== Dataset content ==
==================================================
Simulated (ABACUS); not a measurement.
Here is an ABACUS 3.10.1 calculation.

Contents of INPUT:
==================================================

== Assigned task ==
Reproduce every record above exactly as it appears.

== Expected answer ==
Simulated (ABACUS); not a measurement.
Here is an ABACUS 3.10.1 calculation.

Contents of INPUT:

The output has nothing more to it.